*** Opening ENTRIES SHOWN ***

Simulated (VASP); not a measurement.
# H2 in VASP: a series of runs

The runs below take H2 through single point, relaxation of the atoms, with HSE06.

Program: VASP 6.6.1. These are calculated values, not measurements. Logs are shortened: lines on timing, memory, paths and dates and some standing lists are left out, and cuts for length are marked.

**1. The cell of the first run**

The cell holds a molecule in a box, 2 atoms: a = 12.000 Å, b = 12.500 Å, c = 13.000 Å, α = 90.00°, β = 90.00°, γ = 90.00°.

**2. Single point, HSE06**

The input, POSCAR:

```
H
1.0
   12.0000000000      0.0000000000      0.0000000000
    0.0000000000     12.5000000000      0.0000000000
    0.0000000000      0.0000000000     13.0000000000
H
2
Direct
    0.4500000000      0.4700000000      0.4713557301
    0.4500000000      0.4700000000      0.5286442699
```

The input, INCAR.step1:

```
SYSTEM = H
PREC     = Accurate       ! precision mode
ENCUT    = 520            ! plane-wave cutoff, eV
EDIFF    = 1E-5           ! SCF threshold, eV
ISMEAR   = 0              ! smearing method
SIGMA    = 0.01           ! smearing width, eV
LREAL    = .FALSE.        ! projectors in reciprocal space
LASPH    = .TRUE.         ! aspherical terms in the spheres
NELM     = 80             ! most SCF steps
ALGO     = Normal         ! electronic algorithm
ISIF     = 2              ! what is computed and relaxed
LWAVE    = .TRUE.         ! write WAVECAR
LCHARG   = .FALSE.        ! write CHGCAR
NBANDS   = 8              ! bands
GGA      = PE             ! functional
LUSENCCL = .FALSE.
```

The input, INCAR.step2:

*** Closing ENTRIES SHOWN ***

Write the records out once more. Each line must match.

TASK OUTPUT -
Simulated (VASP); not a measurement.
# H2 in VASP: a series of runs

The runs below take H2 through single point, relaxation of the atoms, with HSE06.

Program: VASP 6.6.1. These are calculated values, not measurements. Logs are shortened: lines on timing, memory, paths and dates and some standing lists are left out, and cuts for length are marked.

**1. The cell of the first run**

The cell holds a molecule in a box, 2 atoms: a = 12.000 Å, b = 12.500 Å, c = 13.000 Å, α = 90.00°, β = 90.00°, γ = 90.00°.

**2. Single point, HSE06**

The input, POSCAR:

```
H
1.0
   12.0000000000      0.0000000000      0.0000000000
    0.0000000000     12.5000000000      0.0000000000
    0.0000000000      0.0000000000     13.0000000000
H
2
Direct
    0.4500000000      0.4700000000      0.4713557301
    0.4500000000      0.4700000000      0.5286442699
```

The input, INCAR.step1:

```
SYSTEM = H
PREC     = Accurate       ! precision mode
ENCUT    = 520            ! plane-wave cutoff, eV
EDIFF    = 1E-5           ! SCF threshold, eV
ISMEAR   = 0              ! smearing method
SIGMA    = 0.01           ! smearing width, eV
LREAL    = .FALSE.        ! projectors in reciprocal space
LASPH    = .TRUE.         ! aspherical terms in the spheres
NELM     = 80             ! most SCF steps
ALGO     = Normal         ! electronic algorithm
ISIF     = 2              ! what is computed and relaxed
LWAVE    = .TRUE.         ! write WAVECAR
LCHARG   = .FALSE.        ! write CHGCAR
NBANDS   = 8              ! bands
GGA      = PE             ! functional
LUSENCCL = .FALSE.
```

The input, INCAR.step2:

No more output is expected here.